• ENTRIES SHOWN
-- Opening Marker --

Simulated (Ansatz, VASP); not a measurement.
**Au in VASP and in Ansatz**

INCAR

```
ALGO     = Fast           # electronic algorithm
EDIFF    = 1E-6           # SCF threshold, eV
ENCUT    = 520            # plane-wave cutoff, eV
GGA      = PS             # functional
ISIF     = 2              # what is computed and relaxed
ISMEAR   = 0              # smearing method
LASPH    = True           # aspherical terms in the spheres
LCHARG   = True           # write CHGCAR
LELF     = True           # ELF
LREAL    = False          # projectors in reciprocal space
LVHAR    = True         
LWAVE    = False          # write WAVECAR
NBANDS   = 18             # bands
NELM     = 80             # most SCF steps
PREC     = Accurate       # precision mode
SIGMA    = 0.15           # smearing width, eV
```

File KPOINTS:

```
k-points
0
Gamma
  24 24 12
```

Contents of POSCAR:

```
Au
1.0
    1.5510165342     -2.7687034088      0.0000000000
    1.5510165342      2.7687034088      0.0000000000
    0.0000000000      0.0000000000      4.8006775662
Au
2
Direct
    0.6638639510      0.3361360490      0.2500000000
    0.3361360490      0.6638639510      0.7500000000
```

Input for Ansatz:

-- Closing Marker --

• WORK REQUEST
The expected response is the entire listing, repeated word for word.

• ANSWER AREA
Simulated (Ansatz, VASP); not a measurement.
**Au in VASP and in Ansatz**

INCAR

```
ALGO     = Fast           # electronic algorithm
EDIFF    = 1E-6           # SCF threshold, eV
ENCUT    = 520            # plane-wave cutoff, eV
GGA      = PS             # functional
ISIF     = 2              # what is computed and relaxed
ISMEAR   = 0              # smearing method
LASPH    = True           # aspherical terms in the spheres
LCHARG   = True           # write CHGCAR
LELF     = True           # ELF
LREAL    = False          # projectors in reciprocal space
LVHAR    = True         
LWAVE    = False          # write WAVECAR
NBANDS   = 18             # bands
NELM     = 80             # most SCF steps
PREC     = Accurate       # precision mode
SIGMA    = 0.15           # smearing width, eV
```

File KPOINTS:

```
k-points
0
Gamma
  24 24 12
```

Contents of POSCAR:

```
Au
1.0
    1.5510165342     -2.7687034088      0.0000000000
    1.5510165342      2.7687034088      0.0000000000
    0.0000000000      0.0000000000      4.8006775662
Au
2
Direct
    0.6638639510      0.3361360490      0.2500000000
    0.3361360490      0.6638639510      0.7500000000
```

Input for Ansatz:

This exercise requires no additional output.